**RECORDED DATA**
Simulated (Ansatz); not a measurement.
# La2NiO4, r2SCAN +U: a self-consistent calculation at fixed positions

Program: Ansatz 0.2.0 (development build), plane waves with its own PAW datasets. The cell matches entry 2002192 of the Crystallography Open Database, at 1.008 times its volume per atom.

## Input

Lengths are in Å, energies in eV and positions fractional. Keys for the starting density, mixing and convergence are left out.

**ASSIGNMENT**
Copy the material above exactly. Include every line.

**RESPONSE BOX**
Simulated (Ansatz); not a measurement.
# La2NiO4, r2SCAN +U: a self-consistent calculation at fixed positions

Program: Ansatz 0.2.0 (development build), plane waves with its own PAW datasets. The cell matches entry 2002192 of the Crystallography Open Database, at 1.008 times its volume per atom.

## Input

Lengths are in Å, energies in eV and positions fractional. Keys for the starting density, mixing and convergence are left out.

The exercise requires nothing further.